##### Recorded information

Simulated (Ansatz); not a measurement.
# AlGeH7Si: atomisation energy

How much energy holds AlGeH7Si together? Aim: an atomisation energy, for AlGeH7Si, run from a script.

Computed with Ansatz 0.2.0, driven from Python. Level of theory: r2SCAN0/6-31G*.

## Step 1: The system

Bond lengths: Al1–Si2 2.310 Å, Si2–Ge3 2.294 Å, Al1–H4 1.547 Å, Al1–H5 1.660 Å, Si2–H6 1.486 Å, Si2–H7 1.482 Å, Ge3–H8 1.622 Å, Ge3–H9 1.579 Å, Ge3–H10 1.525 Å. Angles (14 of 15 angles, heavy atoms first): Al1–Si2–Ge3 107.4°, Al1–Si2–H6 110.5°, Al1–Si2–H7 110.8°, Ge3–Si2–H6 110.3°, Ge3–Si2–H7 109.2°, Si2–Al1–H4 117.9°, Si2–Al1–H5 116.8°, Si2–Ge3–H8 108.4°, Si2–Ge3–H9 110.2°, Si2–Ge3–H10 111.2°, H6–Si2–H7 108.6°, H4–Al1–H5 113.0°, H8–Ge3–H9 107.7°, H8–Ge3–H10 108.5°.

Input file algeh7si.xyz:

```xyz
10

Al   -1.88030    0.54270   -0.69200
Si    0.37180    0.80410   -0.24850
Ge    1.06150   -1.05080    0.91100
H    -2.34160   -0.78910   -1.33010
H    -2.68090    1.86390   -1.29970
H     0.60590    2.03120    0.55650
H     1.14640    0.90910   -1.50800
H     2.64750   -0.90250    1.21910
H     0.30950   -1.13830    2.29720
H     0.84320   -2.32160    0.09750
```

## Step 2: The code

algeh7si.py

##########

(Action item): Repeat verbatim the opening run of entries, ending with the line that contains "## Step 1: The system".

(Task result):
Simulated (Ansatz); not a measurement.
# AlGeH7Si: atomisation energy

How much energy holds AlGeH7Si together? Aim: an atomisation energy, for AlGeH7Si, run from a script.

Computed with Ansatz 0.2.0, driven from Python. Level of theory: r2SCAN0/6-31G*.

## Step 1: The system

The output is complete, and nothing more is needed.